#### Material shown:
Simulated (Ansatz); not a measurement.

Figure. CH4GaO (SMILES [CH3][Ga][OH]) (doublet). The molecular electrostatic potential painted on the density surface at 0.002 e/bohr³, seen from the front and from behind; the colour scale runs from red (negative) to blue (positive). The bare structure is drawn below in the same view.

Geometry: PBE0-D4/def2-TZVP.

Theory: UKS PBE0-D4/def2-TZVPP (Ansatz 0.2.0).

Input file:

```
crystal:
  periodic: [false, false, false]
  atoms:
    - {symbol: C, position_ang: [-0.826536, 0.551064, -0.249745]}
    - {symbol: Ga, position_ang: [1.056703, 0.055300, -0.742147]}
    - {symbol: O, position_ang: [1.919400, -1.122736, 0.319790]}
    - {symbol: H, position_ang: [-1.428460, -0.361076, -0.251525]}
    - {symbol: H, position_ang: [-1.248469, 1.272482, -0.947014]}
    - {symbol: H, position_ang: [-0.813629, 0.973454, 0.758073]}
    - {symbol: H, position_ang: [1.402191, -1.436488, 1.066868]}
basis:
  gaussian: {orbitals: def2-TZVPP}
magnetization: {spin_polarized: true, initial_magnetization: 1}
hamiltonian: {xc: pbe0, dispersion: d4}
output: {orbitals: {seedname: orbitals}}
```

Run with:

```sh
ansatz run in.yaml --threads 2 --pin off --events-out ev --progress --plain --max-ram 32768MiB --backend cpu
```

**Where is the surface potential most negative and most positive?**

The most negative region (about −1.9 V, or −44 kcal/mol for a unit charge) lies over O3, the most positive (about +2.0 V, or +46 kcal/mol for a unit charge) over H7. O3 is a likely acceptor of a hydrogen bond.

#### Work request:
Could you please retype the lines from the start of the data through the line with "Theory: UKS PBE0-D4/def2-TZVPP", both included, and nothing else?

#### Problem solution:
Simulated (Ansatz); not a measurement.

Figure. CH4GaO (SMILES [CH3][Ga][OH]) (doublet). The molecular electrostatic potential painted on the density surface at 0.002 e/bohr³, seen from the front and from behind; the colour scale runs from red (negative) to blue (positive). The bare structure is drawn below in the same view.

Geometry: PBE0-D4/def2-TZVP.

Theory: UKS PBE0-D4/def2-TZVPP (Ansatz 0.2.0).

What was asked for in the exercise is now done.